• Work task: A line below contains "The database entry", and a later one contains "System: Be2C (Fm-3m), 2". Repeat both, with every line between them, exactly.

• Data excerpts:
************

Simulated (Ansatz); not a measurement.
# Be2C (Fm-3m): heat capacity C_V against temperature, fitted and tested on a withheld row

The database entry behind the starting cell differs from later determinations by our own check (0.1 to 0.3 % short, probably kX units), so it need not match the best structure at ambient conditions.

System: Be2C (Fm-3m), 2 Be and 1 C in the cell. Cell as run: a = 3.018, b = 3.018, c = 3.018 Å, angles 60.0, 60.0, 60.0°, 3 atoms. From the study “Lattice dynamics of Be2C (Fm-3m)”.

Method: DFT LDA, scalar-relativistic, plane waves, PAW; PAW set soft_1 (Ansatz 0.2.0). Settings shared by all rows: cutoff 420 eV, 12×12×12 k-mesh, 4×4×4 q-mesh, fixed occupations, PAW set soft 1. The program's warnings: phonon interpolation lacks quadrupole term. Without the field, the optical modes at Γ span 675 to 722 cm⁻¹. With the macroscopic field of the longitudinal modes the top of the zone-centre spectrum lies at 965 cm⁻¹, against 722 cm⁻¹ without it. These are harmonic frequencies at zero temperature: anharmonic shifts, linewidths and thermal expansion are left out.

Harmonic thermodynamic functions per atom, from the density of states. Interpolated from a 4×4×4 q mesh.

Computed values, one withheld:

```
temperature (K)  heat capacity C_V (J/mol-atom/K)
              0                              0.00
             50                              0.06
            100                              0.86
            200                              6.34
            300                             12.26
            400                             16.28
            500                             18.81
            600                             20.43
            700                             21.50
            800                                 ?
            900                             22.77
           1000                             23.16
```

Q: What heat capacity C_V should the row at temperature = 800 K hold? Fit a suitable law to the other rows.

************

• Exercise output:
The database entry behind the starting cell differs from later determinations by our own check (0.1 to 0.3 % short, probably kX units), so it need not match the best structure at ambient conditions.

System: Be2C (Fm-3m), 2 Be and 1 C in the cell. Cell as run: a = 3.018, b = 3.018, c = 3.018 Å, angles 60.0, 60.0, 60.0°, 3 atoms. From the study “Lattice dynamics of Be2C (Fm-3m)”.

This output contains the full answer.